Transcribe the records that follow, keeping every word as it stands.

━━━ EXERCISE DATA ━━━

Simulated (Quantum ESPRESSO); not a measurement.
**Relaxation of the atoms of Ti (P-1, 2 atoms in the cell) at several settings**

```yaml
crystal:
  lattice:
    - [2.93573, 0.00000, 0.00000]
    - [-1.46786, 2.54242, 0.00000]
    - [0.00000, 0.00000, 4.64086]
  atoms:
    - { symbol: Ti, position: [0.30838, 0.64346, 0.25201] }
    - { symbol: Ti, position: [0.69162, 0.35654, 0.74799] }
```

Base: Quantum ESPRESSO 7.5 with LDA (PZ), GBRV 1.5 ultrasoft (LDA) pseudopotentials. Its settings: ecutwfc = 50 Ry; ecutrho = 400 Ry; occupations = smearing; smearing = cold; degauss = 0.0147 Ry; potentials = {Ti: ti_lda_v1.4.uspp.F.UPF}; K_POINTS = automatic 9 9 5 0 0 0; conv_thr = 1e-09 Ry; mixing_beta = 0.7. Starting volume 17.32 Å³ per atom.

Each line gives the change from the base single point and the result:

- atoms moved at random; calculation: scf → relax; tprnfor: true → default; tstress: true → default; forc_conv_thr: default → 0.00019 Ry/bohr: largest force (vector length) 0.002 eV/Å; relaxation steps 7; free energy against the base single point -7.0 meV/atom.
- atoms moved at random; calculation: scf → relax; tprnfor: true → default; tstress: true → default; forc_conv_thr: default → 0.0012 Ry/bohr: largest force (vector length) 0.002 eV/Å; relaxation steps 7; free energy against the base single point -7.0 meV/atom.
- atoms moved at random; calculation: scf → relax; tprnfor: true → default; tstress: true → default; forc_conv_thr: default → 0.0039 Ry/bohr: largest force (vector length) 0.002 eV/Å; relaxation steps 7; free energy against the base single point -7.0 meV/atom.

━━━

__RESPONSE__.
Simulated (Quantum ESPRESSO); not a measurement.
**Relaxation of the atoms of Ti (P-1, 2 atoms in the cell) at several settings**

```yaml
crystal:
  lattice:
    - [2.93573, 0.00000, 0.00000]
    - [-1.46786, 2.54242, 0.00000]
    - [0.00000, 0.00000, 4.64086]
  atoms:
    - { symbol: Ti, position: [0.30838, 0.64346, 0.25201] }
    - { symbol: Ti, position: [0.69162, 0.35654, 0.74799] }
```

Base: Quantum ESPRESSO 7.5 with LDA (PZ), GBRV 1.5 ultrasoft (LDA) pseudopotentials. Its settings: ecutwfc = 50 Ry; ecutrho = 400 Ry; occupations = smearing; smearing = cold; degauss = 0.0147 Ry; potentials = {Ti: ti_lda_v1.4.uspp.F.UPF}; K_POINTS = automatic 9 9 5 0 0 0; conv_thr = 1e-09 Ry; mixing_beta = 0.7. Starting volume 17.32 Å³ per atom.

Each line gives the change from the base single point and the result:

- atoms moved at random; calculation: scf → relax; tprnfor: true → default; tstress: true → default; forc_conv_thr: default → 0.00019 Ry/bohr: largest force (vector length) 0.002 eV/Å; relaxation steps 7; free energy against the base single point -7.0 meV/atom.
- atoms moved at random; calculation: scf → relax; tprnfor: true → default; tstress: true → default; forc_conv_thr: default → 0.0012 Ry/bohr: largest force (vector length) 0.002 eV/Å; relaxation steps 7; free energy against the base single point -7.0 meV/atom.
- atoms moved at random; calculation: scf → relax; tprnfor: true → default; tstress: true → default; forc_conv_thr: default → 0.0039 Ry/bohr: largest force (vector length) 0.002 eV/Å; relaxation steps 7; free energy against the base single point -7.0 meV/atom.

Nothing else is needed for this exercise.